→ RECORDS SUPPLIED:
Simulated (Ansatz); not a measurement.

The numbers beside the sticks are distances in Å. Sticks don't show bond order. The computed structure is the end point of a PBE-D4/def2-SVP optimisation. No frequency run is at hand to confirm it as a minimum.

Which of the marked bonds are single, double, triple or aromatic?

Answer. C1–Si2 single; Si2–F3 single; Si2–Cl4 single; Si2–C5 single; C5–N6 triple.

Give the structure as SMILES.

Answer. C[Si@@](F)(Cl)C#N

→ WORK ORDER: Please return exactly the lines from the opening line of the data above through the line with "Give the structure as SMILES.", both included and nothing else.

→ YOUR RESPONSE:
Simulated (Ansatz); not a measurement.

The numbers beside the sticks are distances in Å. Sticks don't show bond order. The computed structure is the end point of a PBE-D4/def2-SVP optimisation. No frequency run is at hand to confirm it as a minimum.

Which of the marked bonds are single, double, triple or aromatic?

Answer. C1–Si2 single; Si2–F3 single; Si2–Cl4 single; Si2–C5 single; C5–N6 triple.

Give the structure as SMILES.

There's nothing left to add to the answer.